* [Brief]: Please copy out the entries until you have copied the line that contains "Wanted: T(E) and", beginning with the first line.

* [Data supplied]:
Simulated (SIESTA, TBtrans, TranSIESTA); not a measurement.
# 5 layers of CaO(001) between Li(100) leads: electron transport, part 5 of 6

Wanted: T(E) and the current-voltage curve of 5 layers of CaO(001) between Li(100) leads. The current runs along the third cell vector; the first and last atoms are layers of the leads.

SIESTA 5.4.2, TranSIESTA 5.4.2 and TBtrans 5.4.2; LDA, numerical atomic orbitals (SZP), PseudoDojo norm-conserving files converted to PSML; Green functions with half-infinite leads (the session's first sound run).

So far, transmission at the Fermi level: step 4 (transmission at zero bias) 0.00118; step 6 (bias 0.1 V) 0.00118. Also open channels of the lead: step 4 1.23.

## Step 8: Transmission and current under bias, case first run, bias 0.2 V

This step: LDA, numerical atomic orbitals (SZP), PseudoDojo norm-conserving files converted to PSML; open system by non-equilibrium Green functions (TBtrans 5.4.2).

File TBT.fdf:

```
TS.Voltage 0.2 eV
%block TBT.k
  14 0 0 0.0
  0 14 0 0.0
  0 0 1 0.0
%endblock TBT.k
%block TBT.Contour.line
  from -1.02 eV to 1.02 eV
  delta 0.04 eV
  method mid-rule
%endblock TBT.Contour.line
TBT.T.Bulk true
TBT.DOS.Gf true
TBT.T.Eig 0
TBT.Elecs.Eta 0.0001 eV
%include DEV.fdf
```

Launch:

* [Problem solution]:
Simulated (SIESTA, TBtrans, TranSIESTA); not a measurement.
# 5 layers of CaO(001) between Li(100) leads: electron transport, part 5 of 6

Wanted: T(E) and the current-voltage curve of 5 layers of CaO(001) between Li(100) leads. The current runs along the third cell vector; the first and last atoms are layers of the leads.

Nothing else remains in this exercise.